▸ WORK ITEM
Start at the first line of the listing below. Write out each line exactly, stopping after the one that contains "A COD entry".

▸ PROVIDED INFORMATION
________
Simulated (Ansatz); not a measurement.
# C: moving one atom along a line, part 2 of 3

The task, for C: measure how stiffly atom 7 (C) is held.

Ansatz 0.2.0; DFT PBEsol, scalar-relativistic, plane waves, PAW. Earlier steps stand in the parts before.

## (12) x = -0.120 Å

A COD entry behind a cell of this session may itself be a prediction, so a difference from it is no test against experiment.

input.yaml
________

▸ SOLUTION
Simulated (Ansatz); not a measurement.
# C: moving one atom along a line, part 2 of 3

The task, for C: measure how stiffly atom 7 (C) is held.

Ansatz 0.2.0; DFT PBEsol, scalar-relativistic, plane waves, PAW. Earlier steps stand in the parts before.

## (12) x = -0.120 Å

A COD entry behind a cell of this session may itself be a prediction, so a difference from it is no test against experiment.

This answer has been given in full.